Work order: Exactly retype the lines of the material from its first line to the line with "A search for", including both.

Extracted records:
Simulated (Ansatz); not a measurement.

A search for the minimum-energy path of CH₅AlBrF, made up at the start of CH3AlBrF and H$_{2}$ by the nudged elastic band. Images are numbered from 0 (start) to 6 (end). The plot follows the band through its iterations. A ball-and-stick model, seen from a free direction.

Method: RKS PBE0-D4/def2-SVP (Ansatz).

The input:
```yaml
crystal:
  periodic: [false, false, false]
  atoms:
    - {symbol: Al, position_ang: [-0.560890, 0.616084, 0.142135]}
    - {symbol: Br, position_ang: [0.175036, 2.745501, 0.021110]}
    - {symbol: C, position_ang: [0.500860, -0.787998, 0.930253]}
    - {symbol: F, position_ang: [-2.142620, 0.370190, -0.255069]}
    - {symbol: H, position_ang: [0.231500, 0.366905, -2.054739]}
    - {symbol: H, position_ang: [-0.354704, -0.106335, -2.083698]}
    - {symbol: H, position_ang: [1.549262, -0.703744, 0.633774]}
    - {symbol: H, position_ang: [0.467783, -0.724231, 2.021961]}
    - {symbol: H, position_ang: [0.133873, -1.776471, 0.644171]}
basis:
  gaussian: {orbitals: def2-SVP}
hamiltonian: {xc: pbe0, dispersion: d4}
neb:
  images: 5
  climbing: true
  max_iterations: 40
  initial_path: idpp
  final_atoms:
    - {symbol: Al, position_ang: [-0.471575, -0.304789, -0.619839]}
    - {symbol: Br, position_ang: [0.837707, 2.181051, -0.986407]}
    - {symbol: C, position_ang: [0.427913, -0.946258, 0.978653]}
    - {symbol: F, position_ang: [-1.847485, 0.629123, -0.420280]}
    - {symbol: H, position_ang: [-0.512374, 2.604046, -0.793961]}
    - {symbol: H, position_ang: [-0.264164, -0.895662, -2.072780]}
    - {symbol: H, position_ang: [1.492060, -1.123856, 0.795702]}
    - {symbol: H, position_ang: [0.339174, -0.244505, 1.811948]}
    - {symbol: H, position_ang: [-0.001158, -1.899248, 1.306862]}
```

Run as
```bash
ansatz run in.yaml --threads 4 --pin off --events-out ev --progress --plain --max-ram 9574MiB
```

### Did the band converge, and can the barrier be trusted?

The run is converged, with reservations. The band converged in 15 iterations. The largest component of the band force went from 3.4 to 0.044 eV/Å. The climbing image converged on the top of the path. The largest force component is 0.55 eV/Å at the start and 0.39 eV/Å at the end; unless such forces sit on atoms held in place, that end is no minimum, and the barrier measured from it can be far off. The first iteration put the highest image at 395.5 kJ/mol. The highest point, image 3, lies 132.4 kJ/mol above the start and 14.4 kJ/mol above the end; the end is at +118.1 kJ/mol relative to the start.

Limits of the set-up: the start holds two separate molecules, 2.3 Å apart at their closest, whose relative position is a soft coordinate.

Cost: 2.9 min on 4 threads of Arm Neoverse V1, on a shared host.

Answer area:
Simulated (Ansatz); not a measurement.

A search for the minimum-energy path of CH₅AlBrF, made up at the start of CH3AlBrF and H$_{2}$ by the nudged elastic band. Images are numbered from 0 (start) to 6 (end). The plot follows the band through its iterations. A ball-and-stick model, seen from a free direction.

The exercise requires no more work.